→ Supplied records:
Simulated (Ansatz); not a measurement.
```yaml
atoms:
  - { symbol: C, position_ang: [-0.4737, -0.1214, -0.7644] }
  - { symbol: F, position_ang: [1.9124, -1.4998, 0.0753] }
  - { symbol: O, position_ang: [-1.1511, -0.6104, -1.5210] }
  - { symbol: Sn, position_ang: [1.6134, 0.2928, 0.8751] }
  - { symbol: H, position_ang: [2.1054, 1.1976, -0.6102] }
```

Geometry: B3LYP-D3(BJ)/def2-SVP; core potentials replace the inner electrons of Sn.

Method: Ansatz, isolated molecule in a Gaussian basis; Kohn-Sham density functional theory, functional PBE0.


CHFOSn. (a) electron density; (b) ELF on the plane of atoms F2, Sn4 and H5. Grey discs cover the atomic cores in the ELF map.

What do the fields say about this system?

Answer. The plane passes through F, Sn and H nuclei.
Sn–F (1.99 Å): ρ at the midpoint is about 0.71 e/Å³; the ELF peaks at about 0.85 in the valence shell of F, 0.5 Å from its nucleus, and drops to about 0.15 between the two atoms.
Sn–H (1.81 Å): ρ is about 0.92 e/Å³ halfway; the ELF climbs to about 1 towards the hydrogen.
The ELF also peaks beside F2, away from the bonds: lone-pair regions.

→ Required action: Where the line holding "Answer. The plane" appears in the listing above, start reproducing exactly, and end with the line holding "Sn–H (1.81 Å): ρ".

→ Exercise solution:
Answer. The plane passes through F, Sn and H nuclei.
Sn–F (1.99 Å): ρ at the midpoint is about 0.71 e/Å³; the ELF peaks at about 0.85 in the valence shell of F, 0.5 Å from its nucleus, and drops to about 0.15 between the two atoms.
Sn–H (1.81 Å): ρ is about 0.92 e/Å³ halfway; the ELF climbs to about 1 towards the hydrogen.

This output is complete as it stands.